Listed entries:
....

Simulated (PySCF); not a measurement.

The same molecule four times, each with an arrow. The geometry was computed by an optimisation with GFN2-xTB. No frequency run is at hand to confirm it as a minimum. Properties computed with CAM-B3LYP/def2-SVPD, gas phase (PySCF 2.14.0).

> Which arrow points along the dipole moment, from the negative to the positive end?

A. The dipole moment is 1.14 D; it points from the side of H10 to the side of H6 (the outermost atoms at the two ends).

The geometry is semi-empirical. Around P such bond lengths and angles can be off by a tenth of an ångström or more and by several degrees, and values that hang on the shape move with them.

....

Work task: Please transcribe the data above without changes, from its first line to its "A. The dipole" line, and leave out anything past that.

Exercise solution:
Simulated (PySCF); not a measurement.

The same molecule four times, each with an arrow. The geometry was computed by an optimisation with GFN2-xTB. No frequency run is at hand to confirm it as a minimum. Properties computed with CAM-B3LYP/def2-SVPD, gas phase (PySCF 2.14.0).

> Which arrow points along the dipole moment, from the negative to the positive end?

A. The dipole moment is 1.14 D; it points from the side of H10 to the side of H6 (the outermost atoms at the two ends).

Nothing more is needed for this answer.